SUPPLIED MATERIAL:
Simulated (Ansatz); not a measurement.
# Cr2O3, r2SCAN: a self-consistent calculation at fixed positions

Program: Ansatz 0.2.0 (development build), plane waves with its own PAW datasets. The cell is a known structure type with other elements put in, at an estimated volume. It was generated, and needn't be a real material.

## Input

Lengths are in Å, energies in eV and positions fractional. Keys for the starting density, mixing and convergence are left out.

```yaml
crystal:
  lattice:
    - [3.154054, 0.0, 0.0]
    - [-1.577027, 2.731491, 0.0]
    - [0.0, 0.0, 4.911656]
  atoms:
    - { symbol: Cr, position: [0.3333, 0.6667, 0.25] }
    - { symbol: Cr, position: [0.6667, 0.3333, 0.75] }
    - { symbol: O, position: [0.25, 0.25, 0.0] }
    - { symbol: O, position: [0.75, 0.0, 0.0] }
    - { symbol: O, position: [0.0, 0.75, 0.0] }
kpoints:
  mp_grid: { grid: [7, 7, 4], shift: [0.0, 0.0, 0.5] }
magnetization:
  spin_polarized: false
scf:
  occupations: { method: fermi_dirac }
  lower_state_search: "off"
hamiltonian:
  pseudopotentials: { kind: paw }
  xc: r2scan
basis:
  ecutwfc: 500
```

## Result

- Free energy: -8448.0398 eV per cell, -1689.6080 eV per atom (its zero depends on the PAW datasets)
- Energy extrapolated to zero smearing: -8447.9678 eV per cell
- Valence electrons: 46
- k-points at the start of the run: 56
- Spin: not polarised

EXERCISE:
The listing above has to be written out again in full, exactly as shown.

RESPONSE:
Simulated (Ansatz); not a measurement.
# Cr2O3, r2SCAN: a self-consistent calculation at fixed positions

Program: Ansatz 0.2.0 (development build), plane waves with its own PAW datasets. The cell is a known structure type with other elements put in, at an estimated volume. It was generated, and needn't be a real material.

## Input

Lengths are in Å, energies in eV and positions fractional. Keys for the starting density, mixing and convergence are left out.

```yaml
crystal:
  lattice:
    - [3.154054, 0.0, 0.0]
    - [-1.577027, 2.731491, 0.0]
    - [0.0, 0.0, 4.911656]
  atoms:
    - { symbol: Cr, position: [0.3333, 0.6667, 0.25] }
    - { symbol: Cr, position: [0.6667, 0.3333, 0.75] }
    - { symbol: O, position: [0.25, 0.25, 0.0] }
    - { symbol: O, position: [0.75, 0.0, 0.0] }
    - { symbol: O, position: [0.0, 0.75, 0.0] }
kpoints:
  mp_grid: { grid: [7, 7, 4], shift: [0.0, 0.0, 0.5] }
magnetization:
  spin_polarized: false
scf:
  occupations: { method: fermi_dirac }
  lower_state_search: "off"
hamiltonian:
  pseudopotentials: { kind: paw }
  xc: r2scan
basis:
  ecutwfc: 500
```

## Result

- Free energy: -8448.0398 eV per cell, -1689.6080 eV per atom (its zero depends on the PAW datasets)
- Energy extrapolated to zero smearing: -8447.9678 eV per cell
- Valence electrons: 46
- k-points at the start of the run: 56
- Spin: not polarised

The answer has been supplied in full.